▸ Brief
Please set down every record exactly as it appears below.

▸ Information
____________
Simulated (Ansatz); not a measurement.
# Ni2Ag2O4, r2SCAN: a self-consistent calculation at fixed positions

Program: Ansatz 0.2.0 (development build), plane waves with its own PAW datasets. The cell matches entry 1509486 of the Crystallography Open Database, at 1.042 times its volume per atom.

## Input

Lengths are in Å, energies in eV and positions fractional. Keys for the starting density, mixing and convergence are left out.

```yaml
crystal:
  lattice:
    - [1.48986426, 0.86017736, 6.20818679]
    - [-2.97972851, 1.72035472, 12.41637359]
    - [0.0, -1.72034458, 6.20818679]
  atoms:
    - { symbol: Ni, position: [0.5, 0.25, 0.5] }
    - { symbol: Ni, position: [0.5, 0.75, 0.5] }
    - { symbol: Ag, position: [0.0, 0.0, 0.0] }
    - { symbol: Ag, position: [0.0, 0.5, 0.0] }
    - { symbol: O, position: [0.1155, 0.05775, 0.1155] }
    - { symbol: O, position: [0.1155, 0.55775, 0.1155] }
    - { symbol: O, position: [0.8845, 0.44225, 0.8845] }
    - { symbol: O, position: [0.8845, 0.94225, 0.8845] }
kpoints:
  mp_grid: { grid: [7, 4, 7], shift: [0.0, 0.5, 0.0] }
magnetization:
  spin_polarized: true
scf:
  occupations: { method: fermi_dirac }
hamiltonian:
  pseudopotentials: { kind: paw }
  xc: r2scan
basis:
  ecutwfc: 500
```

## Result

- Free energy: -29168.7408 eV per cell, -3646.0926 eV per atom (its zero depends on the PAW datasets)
____________

▸ Exercise solution
Simulated (Ansatz); not a measurement.
# Ni2Ag2O4, r2SCAN: a self-consistent calculation at fixed positions

Program: Ansatz 0.2.0 (development build), plane waves with its own PAW datasets. The cell matches entry 1509486 of the Crystallography Open Database, at 1.042 times its volume per atom.

## Input

Lengths are in Å, energies in eV and positions fractional. Keys for the starting density, mixing and convergence are left out.

```yaml
crystal:
  lattice:
    - [1.48986426, 0.86017736, 6.20818679]
    - [-2.97972851, 1.72035472, 12.41637359]
    - [0.0, -1.72034458, 6.20818679]
  atoms:
    - { symbol: Ni, position: [0.5, 0.25, 0.5] }
    - { symbol: Ni, position: [0.5, 0.75, 0.5] }
    - { symbol: Ag, position: [0.0, 0.0, 0.0] }
    - { symbol: Ag, position: [0.0, 0.5, 0.0] }
    - { symbol: O, position: [0.1155, 0.05775, 0.1155] }
    - { symbol: O, position: [0.1155, 0.55775, 0.1155] }
    - { symbol: O, position: [0.8845, 0.44225, 0.8845] }
    - { symbol: O, position: [0.8845, 0.94225, 0.8845] }
kpoints:
  mp_grid: { grid: [7, 4, 7], shift: [0.0, 0.5, 0.0] }
magnetization:
  spin_polarized: true
scf:
  occupations: { method: fermi_dirac }
hamiltonian:
  pseudopotentials: { kind: paw }
  xc: r2scan
basis:
  ecutwfc: 500
```

## Result

- Free energy: -29168.7408 eV per cell, -3646.0926 eV per atom (its zero depends on the PAW datasets)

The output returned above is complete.